• Action item:
Set down word for word the lines that begin the entries and run through the line containing "Left out of". Give nothing further.

• Record extracts:
··········

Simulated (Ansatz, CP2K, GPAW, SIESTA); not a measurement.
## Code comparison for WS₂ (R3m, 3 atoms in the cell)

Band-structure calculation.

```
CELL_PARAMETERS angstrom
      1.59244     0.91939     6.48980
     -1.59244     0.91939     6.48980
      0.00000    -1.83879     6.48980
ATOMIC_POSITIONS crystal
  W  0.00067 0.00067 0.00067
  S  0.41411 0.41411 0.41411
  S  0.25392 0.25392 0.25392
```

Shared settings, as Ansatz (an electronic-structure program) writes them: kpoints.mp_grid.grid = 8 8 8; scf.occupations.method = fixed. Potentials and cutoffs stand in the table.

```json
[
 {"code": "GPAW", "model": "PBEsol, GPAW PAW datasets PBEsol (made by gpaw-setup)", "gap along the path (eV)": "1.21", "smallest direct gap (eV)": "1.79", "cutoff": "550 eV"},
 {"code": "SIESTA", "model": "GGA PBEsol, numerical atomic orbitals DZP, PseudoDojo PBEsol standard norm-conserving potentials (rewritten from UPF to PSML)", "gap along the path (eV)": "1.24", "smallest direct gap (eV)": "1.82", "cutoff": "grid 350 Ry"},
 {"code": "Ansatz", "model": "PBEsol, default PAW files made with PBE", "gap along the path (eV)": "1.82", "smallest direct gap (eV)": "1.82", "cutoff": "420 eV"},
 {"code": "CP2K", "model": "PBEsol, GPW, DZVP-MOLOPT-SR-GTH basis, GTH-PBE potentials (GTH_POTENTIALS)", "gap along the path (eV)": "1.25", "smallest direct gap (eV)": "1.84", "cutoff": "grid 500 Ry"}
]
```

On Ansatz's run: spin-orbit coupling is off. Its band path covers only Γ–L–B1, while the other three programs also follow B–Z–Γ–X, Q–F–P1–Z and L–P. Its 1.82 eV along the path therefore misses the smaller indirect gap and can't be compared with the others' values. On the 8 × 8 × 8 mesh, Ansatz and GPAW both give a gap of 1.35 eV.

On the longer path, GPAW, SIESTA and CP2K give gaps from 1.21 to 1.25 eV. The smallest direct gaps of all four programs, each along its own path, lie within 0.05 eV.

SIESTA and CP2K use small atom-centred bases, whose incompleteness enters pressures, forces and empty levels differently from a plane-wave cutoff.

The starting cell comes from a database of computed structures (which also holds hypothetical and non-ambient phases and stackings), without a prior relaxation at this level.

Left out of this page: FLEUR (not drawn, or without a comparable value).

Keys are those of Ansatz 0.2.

··········

• Task result:
Simulated (Ansatz, CP2K, GPAW, SIESTA); not a measurement.
## Code comparison for WS₂ (R3m, 3 atoms in the cell)

Band-structure calculation.

```
CELL_PARAMETERS angstrom
      1.59244     0.91939     6.48980
     -1.59244     0.91939     6.48980
      0.00000    -1.83879     6.48980
ATOMIC_POSITIONS crystal
  W  0.00067 0.00067 0.00067
  S  0.41411 0.41411 0.41411
  S  0.25392 0.25392 0.25392
```

Shared settings, as Ansatz (an electronic-structure program) writes them: kpoints.mp_grid.grid = 8 8 8; scf.occupations.method = fixed. Potentials and cutoffs stand in the table.

```json
[
 {"code": "GPAW", "model": "PBEsol, GPAW PAW datasets PBEsol (made by gpaw-setup)", "gap along the path (eV)": "1.21", "smallest direct gap (eV)": "1.79", "cutoff": "550 eV"},
 {"code": "SIESTA", "model": "GGA PBEsol, numerical atomic orbitals DZP, PseudoDojo PBEsol standard norm-conserving potentials (rewritten from UPF to PSML)", "gap along the path (eV)": "1.24", "smallest direct gap (eV)": "1.82", "cutoff": "grid 350 Ry"},
 {"code": "Ansatz", "model": "PBEsol, default PAW files made with PBE", "gap along the path (eV)": "1.82", "smallest direct gap (eV)": "1.82", "cutoff": "420 eV"},
 {"code": "CP2K", "model": "PBEsol, GPW, DZVP-MOLOPT-SR-GTH basis, GTH-PBE potentials (GTH_POTENTIALS)", "gap along the path (eV)": "1.25", "smallest direct gap (eV)": "1.84", "cutoff": "grid 500 Ry"}
]
```

On Ansatz's run: spin-orbit coupling is off. Its band path covers only Γ–L–B1, while the other three programs also follow B–Z–Γ–X, Q–F–P1–Z and L–P. Its 1.82 eV along the path therefore misses the smaller indirect gap and can't be compared with the others' values. On the 8 × 8 × 8 mesh, Ansatz and GPAW both give a gap of 1.35 eV.

On the longer path, GPAW, SIESTA and CP2K give gaps from 1.21 to 1.25 eV. The smallest direct gaps of all four programs, each along its own path, lie within 0.05 eV.

SIESTA and CP2K use small atom-centred bases, whose incompleteness enters pressures, forces and empty levels differently from a plane-wave cutoff.

The starting cell comes from a database of computed structures (which also holds hypothetical and non-ambient phases and stackings), without a prior relaxation at this level.

Left out of this page: FLEUR (not drawn, or without a comparable value).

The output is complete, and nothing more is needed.